* INFORMATION PROVIDED *
┄┄┄┄┄┄┄┄┄┄┄┄┄┄┄┄┄┄┄┄

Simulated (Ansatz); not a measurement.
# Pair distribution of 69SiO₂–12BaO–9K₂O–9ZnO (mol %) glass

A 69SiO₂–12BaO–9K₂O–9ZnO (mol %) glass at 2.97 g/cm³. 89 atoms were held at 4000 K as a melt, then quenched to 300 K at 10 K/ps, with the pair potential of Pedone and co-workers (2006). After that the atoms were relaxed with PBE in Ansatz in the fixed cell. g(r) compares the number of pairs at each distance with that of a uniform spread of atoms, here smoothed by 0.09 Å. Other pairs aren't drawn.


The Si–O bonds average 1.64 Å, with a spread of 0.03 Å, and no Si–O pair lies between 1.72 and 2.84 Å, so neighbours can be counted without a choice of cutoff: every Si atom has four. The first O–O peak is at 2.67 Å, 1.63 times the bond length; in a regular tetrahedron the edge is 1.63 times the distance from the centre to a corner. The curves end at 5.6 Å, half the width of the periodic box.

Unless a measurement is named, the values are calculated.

┄┄┄┄┄┄┄┄┄┄┄┄┄┄┄┄┄┄┄┄

* EXERCISE *
For this task, write out exactly the lines of the entries above, starting at the line with "# Pair distribution" and ending at the line with "The Si–O bonds", both included, and no others.

* REPLY *
# Pair distribution of 69SiO₂–12BaO–9K₂O–9ZnO (mol %) glass

A 69SiO₂–12BaO–9K₂O–9ZnO (mol %) glass at 2.97 g/cm³. 89 atoms were held at 4000 K as a melt, then quenched to 300 K at 10 K/ps, with the pair potential of Pedone and co-workers (2006). After that the atoms were relaxed with PBE in Ansatz in the fixed cell. g(r) compares the number of pairs at each distance with that of a uniform spread of atoms, here smoothed by 0.09 Å. Other pairs aren't drawn.


The Si–O bonds average 1.64 Å, with a spread of 0.03 Å, and no Si–O pair lies between 1.72 and 2.84 Å, so neighbours can be counted without a choice of cutoff: every Si atom has four. The first O–O peak is at 2.67 Å, 1.63 times the bond length; in a regular tetrahedron the edge is 1.63 times the distance from the centre to a corner. The curves end at 5.6 Å, half the width of the periodic box.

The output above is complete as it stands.